### Dataset excerpts
====

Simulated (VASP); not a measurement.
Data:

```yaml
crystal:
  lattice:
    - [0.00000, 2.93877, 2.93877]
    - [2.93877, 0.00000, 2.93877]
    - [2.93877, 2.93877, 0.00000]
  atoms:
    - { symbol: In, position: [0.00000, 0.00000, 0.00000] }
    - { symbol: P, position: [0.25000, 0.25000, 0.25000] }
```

====

### Assignment
Recopy all of the records verbatim.

### Solution
Simulated (VASP); not a measurement.
Data:

```yaml
crystal:
  lattice:
    - [0.00000, 2.93877, 2.93877]
    - [2.93877, 0.00000, 2.93877]
    - [2.93877, 2.93877, 0.00000]
  atoms:
    - { symbol: In, position: [0.00000, 0.00000, 0.00000] }
    - { symbol: P, position: [0.25000, 0.25000, 0.25000] }
```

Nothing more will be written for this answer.